DATA EXCERPTS
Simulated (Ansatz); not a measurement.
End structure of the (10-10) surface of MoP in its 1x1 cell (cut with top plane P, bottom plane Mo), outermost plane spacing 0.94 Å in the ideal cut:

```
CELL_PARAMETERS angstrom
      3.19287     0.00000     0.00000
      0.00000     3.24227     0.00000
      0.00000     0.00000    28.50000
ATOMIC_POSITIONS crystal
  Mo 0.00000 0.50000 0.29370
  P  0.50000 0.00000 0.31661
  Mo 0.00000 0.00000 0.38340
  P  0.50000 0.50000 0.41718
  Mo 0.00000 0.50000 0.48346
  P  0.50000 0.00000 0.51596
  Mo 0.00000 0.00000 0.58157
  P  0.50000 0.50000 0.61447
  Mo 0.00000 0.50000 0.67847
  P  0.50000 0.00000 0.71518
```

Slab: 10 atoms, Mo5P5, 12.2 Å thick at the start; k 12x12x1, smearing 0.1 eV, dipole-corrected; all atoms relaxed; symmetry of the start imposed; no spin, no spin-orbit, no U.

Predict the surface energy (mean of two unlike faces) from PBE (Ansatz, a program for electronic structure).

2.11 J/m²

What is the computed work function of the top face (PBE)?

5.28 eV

ASSIGNED TASK
In the entries above, the lines from the one bearing "Predict the surface" up to and including the one bearing "What is the" should be transcribed exactly; no other line is wanted.

WRITTEN RESPONSE
Predict the surface energy (mean of two unlike faces) from PBE (Ansatz, a program for electronic structure).

2.11 J/m²

What is the computed work function of the top face (PBE)?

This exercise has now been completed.